Stored data →
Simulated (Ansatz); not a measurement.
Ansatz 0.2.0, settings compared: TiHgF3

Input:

Task item →
In full and without alteration, transcribe the entries above.

Task output →
Simulated (Ansatz); not a measurement.
Ansatz 0.2.0, settings compared: TiHgF3

Input:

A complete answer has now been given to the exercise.